──────
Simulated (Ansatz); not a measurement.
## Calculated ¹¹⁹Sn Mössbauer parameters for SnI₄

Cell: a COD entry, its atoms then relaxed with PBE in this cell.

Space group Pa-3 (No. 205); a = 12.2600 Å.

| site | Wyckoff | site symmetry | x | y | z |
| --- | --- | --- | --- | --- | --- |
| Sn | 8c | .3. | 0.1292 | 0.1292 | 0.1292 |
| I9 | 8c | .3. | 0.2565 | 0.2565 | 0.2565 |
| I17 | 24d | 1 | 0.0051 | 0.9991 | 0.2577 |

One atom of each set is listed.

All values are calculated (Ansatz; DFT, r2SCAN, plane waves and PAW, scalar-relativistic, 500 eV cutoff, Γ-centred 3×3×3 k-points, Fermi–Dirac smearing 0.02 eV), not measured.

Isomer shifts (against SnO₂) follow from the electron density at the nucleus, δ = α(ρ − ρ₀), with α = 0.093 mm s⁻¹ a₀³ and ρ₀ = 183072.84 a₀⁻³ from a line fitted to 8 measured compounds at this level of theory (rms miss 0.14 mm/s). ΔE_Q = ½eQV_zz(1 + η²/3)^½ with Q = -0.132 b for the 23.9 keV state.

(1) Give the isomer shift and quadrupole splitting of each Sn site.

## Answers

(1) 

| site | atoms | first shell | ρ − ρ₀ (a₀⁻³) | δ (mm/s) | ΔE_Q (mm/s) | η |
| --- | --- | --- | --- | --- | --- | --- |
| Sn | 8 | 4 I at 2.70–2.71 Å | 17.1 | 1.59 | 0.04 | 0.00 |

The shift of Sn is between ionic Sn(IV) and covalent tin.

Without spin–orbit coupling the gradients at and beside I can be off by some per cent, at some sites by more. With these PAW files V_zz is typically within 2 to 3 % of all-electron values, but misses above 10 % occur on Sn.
──────

▶ _Work order_
All lines from the start of the entries through the line where "0.2565 | 0.2565 |" sits should be duplicated exactly, with nothing else in the output.

▶ _Task solution_
Simulated (Ansatz); not a measurement.
## Calculated ¹¹⁹Sn Mössbauer parameters for SnI₄

Cell: a COD entry, its atoms then relaxed with PBE in this cell.

Space group Pa-3 (No. 205); a = 12.2600 Å.

| site | Wyckoff | site symmetry | x | y | z |
| --- | --- | --- | --- | --- | --- |
| Sn | 8c | .3. | 0.1292 | 0.1292 | 0.1292 |
| I9 | 8c | .3. | 0.2565 | 0.2565 | 0.2565 |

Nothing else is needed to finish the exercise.